◆ **WORK ITEM**
Copy the first line of the material below and every later line through the line containing "Answer: 0.0 GPa.", without any other output.

[DATA EXTRACTS Boundary: Start]

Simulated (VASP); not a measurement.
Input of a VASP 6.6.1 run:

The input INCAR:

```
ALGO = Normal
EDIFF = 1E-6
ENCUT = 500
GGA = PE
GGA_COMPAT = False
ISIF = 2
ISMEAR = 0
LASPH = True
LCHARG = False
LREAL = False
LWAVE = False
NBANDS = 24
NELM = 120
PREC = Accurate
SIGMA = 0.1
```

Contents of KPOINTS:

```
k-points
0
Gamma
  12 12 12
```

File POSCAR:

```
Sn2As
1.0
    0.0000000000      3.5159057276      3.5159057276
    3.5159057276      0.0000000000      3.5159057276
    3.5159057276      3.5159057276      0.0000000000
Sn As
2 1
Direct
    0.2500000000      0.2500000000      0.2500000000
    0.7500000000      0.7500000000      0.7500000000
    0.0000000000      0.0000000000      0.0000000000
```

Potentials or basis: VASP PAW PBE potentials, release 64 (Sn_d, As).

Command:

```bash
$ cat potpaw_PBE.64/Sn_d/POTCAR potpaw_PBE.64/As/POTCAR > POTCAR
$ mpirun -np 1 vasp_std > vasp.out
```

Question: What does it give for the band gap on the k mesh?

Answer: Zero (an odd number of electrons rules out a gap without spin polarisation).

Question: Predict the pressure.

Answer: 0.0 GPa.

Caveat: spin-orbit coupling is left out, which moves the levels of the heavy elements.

[DATA EXTRACTS Boundary: End]

◆ **RESULT**
Simulated (VASP); not a measurement.
Input of a VASP 6.6.1 run:

The input INCAR:

```
ALGO = Normal
EDIFF = 1E-6
ENCUT = 500
GGA = PE
GGA_COMPAT = False
ISIF = 2
ISMEAR = 0
LASPH = True
LCHARG = False
LREAL = False
LWAVE = False
NBANDS = 24
NELM = 120
PREC = Accurate
SIGMA = 0.1
```

Contents of KPOINTS:

```
k-points
0
Gamma
  12 12 12
```

File POSCAR:

```
Sn2As
1.0
    0.0000000000      3.5159057276      3.5159057276
    3.5159057276      0.0000000000      3.5159057276
    3.5159057276      3.5159057276      0.0000000000
Sn As
2 1
Direct
    0.2500000000      0.2500000000      0.2500000000
    0.7500000000      0.7500000000      0.7500000000
    0.0000000000      0.0000000000      0.0000000000
```

Potentials or basis: VASP PAW PBE potentials, release 64 (Sn_d, As).

Command:

```bash
$ cat potpaw_PBE.64/Sn_d/POTCAR potpaw_PBE.64/As/POTCAR > POTCAR
$ mpirun -np 1 vasp_std > vasp.out
```

Question: What does it give for the band gap on the k mesh?

Answer: Zero (an odd number of electrons rules out a gap without spin polarisation).

Question: Predict the pressure.

Answer: 0.0 GPa.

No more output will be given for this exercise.